▶ [WORK ITEM] Please reproduce the entries below exactly, starting at the first line and ending with the line that holds "What happens as the memory setting falls?".

--- INFORMATION Enclosed Below ---

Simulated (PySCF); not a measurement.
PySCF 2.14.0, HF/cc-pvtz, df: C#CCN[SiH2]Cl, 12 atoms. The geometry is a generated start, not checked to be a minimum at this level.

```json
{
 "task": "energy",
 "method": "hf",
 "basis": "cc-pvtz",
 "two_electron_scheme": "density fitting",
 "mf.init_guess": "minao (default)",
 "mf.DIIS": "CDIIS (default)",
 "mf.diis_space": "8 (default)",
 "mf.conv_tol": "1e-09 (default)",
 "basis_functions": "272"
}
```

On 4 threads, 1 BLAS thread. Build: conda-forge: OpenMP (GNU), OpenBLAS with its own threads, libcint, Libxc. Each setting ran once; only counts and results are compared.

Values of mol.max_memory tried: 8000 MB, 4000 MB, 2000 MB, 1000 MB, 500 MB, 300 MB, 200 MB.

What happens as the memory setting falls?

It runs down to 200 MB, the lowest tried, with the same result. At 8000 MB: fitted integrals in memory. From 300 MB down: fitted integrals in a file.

--- End of Enclosed INFORMATION ---

▶ [ANSWER AREA]
Simulated (PySCF); not a measurement.
PySCF 2.14.0, HF/cc-pvtz, df: C#CCN[SiH2]Cl, 12 atoms. The geometry is a generated start, not checked to be a minimum at this level.

```json
{
 "task": "energy",
 "method": "hf",
 "basis": "cc-pvtz",
 "two_electron_scheme": "density fitting",
 "mf.init_guess": "minao (default)",
 "mf.DIIS": "CDIIS (default)",
 "mf.diis_space": "8 (default)",
 "mf.conv_tol": "1e-09 (default)",
 "basis_functions": "272"
}
```

On 4 threads, 1 BLAS thread. Build: conda-forge: OpenMP (GNU), OpenBLAS with its own threads, libcint, Libxc. Each setting ran once; only counts and results are compared.

Values of mol.max_memory tried: 8000 MB, 4000 MB, 2000 MB, 1000 MB, 500 MB, 300 MB, 200 MB.

What happens as the memory setting falls?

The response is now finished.